···

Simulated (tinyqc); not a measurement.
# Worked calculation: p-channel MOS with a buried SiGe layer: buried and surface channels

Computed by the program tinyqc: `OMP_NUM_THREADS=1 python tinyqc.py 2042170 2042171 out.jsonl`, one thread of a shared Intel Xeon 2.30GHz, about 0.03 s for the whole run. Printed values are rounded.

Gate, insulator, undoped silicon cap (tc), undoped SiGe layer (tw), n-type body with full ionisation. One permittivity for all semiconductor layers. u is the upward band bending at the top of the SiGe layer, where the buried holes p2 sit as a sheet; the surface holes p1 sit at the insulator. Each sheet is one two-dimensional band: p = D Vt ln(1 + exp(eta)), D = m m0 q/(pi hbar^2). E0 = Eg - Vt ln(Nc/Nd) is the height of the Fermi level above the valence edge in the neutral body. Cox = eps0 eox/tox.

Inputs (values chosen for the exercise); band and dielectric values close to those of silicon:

···

> Exercise: Each line from the beginning of the listing up to the line where "# Worked calculation: p-channel" appears needs to be given again exactly; please add nothing else.

> Result:
Simulated (tinyqc); not a measurement.
# Worked calculation: p-channel MOS with a buried SiGe layer: buried and surface channels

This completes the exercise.